ACTION ITEM: Return the data in full, exactly as it was written.

==== DATA SHOWN

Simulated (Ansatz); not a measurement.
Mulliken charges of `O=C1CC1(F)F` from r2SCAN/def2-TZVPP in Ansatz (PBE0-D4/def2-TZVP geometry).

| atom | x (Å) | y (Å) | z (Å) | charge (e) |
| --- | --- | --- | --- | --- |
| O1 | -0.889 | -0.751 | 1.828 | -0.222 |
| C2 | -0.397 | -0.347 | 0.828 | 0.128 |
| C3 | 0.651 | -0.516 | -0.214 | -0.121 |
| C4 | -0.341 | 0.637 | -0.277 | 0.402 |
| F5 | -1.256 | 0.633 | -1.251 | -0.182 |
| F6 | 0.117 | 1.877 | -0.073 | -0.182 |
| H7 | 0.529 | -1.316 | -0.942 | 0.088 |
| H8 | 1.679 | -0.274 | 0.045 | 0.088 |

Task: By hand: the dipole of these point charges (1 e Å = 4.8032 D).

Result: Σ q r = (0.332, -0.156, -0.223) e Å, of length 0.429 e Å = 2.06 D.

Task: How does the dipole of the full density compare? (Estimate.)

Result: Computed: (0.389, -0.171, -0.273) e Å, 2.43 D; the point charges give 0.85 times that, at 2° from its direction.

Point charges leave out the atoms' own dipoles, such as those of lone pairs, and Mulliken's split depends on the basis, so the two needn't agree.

========

EXERCISE RESULT:
Simulated (Ansatz); not a measurement.
Mulliken charges of `O=C1CC1(F)F` from r2SCAN/def2-TZVPP in Ansatz (PBE0-D4/def2-TZVP geometry).

| atom | x (Å) | y (Å) | z (Å) | charge (e) |
| --- | --- | --- | --- | --- |
| O1 | -0.889 | -0.751 | 1.828 | -0.222 |
| C2 | -0.397 | -0.347 | 0.828 | 0.128 |
| C3 | 0.651 | -0.516 | -0.214 | -0.121 |
| C4 | -0.341 | 0.637 | -0.277 | 0.402 |
| F5 | -1.256 | 0.633 | -1.251 | -0.182 |
| F6 | 0.117 | 1.877 | -0.073 | -0.182 |
| H7 | 0.529 | -1.316 | -0.942 | 0.088 |
| H8 | 1.679 | -0.274 | 0.045 | 0.088 |

Task: By hand: the dipole of these point charges (1 e Å = 4.8032 D).

Result: Σ q r = (0.332, -0.156, -0.223) e Å, of length 0.429 e Å = 2.06 D.

Task: How does the dipole of the full density compare? (Estimate.)

Result: Computed: (0.389, -0.171, -0.273) e Å, 2.43 D; the point charges give 0.85 times that, at 2° from its direction.

Point charges leave out the atoms' own dipoles, such as those of lone pairs, and Mulliken's split depends on the basis, so the two needn't agree.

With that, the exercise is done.